- [Dataset records]:
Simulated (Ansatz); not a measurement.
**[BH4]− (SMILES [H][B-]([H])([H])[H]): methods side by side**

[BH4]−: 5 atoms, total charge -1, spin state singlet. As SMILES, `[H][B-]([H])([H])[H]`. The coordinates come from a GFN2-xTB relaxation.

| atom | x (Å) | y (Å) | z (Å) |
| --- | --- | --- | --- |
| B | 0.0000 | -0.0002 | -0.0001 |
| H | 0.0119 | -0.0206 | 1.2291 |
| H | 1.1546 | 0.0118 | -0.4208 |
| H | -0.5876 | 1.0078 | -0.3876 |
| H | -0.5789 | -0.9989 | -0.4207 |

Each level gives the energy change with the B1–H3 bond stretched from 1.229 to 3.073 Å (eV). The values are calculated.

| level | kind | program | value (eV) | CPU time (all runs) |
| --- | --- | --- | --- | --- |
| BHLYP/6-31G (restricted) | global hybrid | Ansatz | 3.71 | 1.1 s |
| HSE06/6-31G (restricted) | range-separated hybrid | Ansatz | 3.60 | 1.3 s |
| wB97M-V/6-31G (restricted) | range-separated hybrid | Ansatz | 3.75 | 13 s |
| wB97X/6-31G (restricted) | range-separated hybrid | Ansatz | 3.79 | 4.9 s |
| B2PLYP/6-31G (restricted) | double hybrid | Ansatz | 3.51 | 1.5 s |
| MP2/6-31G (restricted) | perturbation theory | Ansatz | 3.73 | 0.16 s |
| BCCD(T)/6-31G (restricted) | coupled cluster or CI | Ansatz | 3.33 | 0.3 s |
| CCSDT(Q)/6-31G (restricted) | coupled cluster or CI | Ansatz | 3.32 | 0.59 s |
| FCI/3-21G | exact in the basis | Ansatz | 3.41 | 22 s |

- [Exercise]: Output only the lines from the top of the entries through the one holding "-0.0002 | -0.0001 |", copied exactly.

- [Response box]:
Simulated (Ansatz); not a measurement.
**[BH4]− (SMILES [H][B-]([H])([H])[H]): methods side by side**

[BH4]−: 5 atoms, total charge -1, spin state singlet. As SMILES, `[H][B-]([H])([H])[H]`. The coordinates come from a GFN2-xTB relaxation.

| atom | x (Å) | y (Å) | z (Å) |
| --- | --- | --- | --- |
| B | 0.0000 | -0.0002 | -0.0001 |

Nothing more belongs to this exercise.